Action item: Every line from the top of the material through the line holding "## (2) With xc grid 1" should be copied exactly, and only those lines.

Extracted records:
________________________

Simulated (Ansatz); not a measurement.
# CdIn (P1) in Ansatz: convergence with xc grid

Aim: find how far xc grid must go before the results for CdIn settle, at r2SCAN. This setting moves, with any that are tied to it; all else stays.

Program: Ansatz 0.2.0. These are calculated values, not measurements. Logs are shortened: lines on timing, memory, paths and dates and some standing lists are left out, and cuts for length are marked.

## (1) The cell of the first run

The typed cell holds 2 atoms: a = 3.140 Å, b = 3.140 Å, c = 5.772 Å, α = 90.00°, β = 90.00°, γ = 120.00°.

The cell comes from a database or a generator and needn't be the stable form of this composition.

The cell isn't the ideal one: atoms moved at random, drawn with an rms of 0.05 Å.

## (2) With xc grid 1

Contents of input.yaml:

________________________

Expected answer:
Simulated (Ansatz); not a measurement.
# CdIn (P1) in Ansatz: convergence with xc grid

Aim: find how far xc grid must go before the results for CdIn settle, at r2SCAN. This setting moves, with any that are tied to it; all else stays.

Program: Ansatz 0.2.0. These are calculated values, not measurements. Logs are shortened: lines on timing, memory, paths and dates and some standing lists are left out, and cuts for length are marked.

## (1) The cell of the first run

The typed cell holds 2 atoms: a = 3.140 Å, b = 3.140 Å, c = 5.772 Å, α = 90.00°, β = 90.00°, γ = 120.00°.

The cell comes from a database or a generator and needn't be the stable form of this composition.

The cell isn't the ideal one: atoms moved at random, drawn with an rms of 0.05 Å.

## (2) With xc grid 1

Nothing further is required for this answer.